→ Action item
The data below must be repeated exactly. Leave nothing out.

---- Source material

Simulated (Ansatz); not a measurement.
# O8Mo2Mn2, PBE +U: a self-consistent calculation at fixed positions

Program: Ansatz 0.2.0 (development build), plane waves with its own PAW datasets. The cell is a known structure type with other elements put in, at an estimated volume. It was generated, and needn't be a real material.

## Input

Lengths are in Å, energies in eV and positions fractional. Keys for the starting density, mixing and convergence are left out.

--------

→ Your solution
Simulated (Ansatz); not a measurement.
# O8Mo2Mn2, PBE +U: a self-consistent calculation at fixed positions

Program: Ansatz 0.2.0 (development build), plane waves with its own PAW datasets. The cell is a known structure type with other elements put in, at an estimated volume. It was generated, and needn't be a real material.

## Input

Lengths are in Å, energies in eV and positions fractional. Keys for the starting density, mixing and convergence are left out.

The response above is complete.